** Material shown follows **
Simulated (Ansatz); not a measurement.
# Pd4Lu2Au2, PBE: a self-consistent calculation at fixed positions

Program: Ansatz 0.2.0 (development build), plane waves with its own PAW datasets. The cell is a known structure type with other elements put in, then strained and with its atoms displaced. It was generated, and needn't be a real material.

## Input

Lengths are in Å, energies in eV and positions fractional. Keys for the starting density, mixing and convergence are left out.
** End of Material shown **

# Required action
In the answer, the lines from the first line of the data above through the line containing "# Pd4Lu2Au2, PBE: a" must appear exactly as written, with nothing else.

# Exercise answer
Simulated (Ansatz); not a measurement.
# Pd4Lu2Au2, PBE: a self-consistent calculation at fixed positions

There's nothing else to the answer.